******

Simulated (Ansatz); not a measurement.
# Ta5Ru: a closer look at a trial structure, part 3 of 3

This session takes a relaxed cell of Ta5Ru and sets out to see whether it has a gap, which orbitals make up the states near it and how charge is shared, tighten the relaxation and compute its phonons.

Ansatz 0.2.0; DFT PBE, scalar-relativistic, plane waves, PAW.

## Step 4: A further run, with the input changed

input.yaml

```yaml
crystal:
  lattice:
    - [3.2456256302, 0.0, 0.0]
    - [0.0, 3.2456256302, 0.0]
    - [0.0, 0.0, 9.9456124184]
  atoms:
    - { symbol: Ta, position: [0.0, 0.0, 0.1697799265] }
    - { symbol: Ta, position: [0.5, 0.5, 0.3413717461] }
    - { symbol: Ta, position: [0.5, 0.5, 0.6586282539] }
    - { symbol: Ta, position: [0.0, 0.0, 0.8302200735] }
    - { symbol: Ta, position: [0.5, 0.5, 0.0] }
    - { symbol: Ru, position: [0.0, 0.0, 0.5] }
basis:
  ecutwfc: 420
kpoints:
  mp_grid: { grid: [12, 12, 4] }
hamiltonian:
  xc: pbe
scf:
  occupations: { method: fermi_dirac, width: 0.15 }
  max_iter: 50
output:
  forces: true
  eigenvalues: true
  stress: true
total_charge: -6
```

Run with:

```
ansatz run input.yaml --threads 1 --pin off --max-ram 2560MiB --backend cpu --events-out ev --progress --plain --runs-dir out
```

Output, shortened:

******

> [Activity] The first line of the records begins the span, and the line containing "# Ta5Ru: a closer" ends it. Reproduce that span exactly, both ends included.

> [Exercise solution]
Simulated (Ansatz); not a measurement.
# Ta5Ru: a closer look at a trial structure, part 3 of 3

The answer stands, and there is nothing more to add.